[WORK TASK] An exact copy of all the records is the expected answer.

[LISTED ENTRIES]

= Beginning of Section =

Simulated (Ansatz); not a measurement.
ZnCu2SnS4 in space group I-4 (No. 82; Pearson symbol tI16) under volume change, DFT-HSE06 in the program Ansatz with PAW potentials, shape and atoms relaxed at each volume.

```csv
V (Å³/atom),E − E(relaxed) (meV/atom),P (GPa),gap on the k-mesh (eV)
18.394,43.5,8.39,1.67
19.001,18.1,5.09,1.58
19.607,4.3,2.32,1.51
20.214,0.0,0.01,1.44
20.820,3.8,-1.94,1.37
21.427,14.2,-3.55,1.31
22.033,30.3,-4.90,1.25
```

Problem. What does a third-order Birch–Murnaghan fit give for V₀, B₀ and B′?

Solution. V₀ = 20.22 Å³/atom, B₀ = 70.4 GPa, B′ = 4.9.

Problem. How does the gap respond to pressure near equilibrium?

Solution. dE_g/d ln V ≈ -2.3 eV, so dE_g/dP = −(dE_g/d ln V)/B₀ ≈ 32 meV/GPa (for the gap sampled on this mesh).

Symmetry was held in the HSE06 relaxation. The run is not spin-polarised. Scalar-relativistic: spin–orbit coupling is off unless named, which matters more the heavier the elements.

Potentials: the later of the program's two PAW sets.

= End of Section =

[EXERCISE ANSWER]
Simulated (Ansatz); not a measurement.
ZnCu2SnS4 in space group I-4 (No. 82; Pearson symbol tI16) under volume change, DFT-HSE06 in the program Ansatz with PAW potentials, shape and atoms relaxed at each volume.

```csv
V (Å³/atom),E − E(relaxed) (meV/atom),P (GPa),gap on the k-mesh (eV)
18.394,43.5,8.39,1.67
19.001,18.1,5.09,1.58
19.607,4.3,2.32,1.51
20.214,0.0,0.01,1.44
20.820,3.8,-1.94,1.37
21.427,14.2,-3.55,1.31
22.033,30.3,-4.90,1.25
```

Problem. What does a third-order Birch–Murnaghan fit give for V₀, B₀ and B′?

Solution. V₀ = 20.22 Å³/atom, B₀ = 70.4 GPa, B′ = 4.9.

Problem. How does the gap respond to pressure near equilibrium?

Solution. dE_g/d ln V ≈ -2.3 eV, so dE_g/dP = −(dE_g/d ln V)/B₀ ≈ 32 meV/GPa (for the gap sampled on this mesh).

Symmetry was held in the HSE06 relaxation. The run is not spin-polarised. Scalar-relativistic: spin–orbit coupling is off unless named, which matters more the heavier the elements.

Potentials: the later of the program's two PAW sets.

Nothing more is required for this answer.